--- Brief ---
Emit an exact copy of the lines running from the start of the records to the line containing "The start comes", both included.

--- Information supplied ---
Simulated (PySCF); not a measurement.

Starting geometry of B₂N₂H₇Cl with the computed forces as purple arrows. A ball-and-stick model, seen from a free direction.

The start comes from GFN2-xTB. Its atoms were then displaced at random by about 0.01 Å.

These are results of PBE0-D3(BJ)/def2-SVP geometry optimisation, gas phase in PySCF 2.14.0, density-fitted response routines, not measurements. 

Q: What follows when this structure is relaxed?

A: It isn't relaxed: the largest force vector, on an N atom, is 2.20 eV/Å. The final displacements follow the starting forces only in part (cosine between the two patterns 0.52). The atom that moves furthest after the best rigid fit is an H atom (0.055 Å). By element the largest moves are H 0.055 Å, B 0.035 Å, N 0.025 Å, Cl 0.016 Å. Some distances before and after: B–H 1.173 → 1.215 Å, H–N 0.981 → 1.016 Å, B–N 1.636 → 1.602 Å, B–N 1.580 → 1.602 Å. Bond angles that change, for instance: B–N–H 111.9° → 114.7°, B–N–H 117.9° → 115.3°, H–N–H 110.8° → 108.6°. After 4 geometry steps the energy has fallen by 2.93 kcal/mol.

--- Written response ---
Simulated (PySCF); not a measurement.

Starting geometry of B₂N₂H₇Cl with the computed forces as purple arrows. A ball-and-stick model, seen from a free direction.

The start comes from GFN2-xTB. Its atoms were then displaced at random by about 0.01 Å.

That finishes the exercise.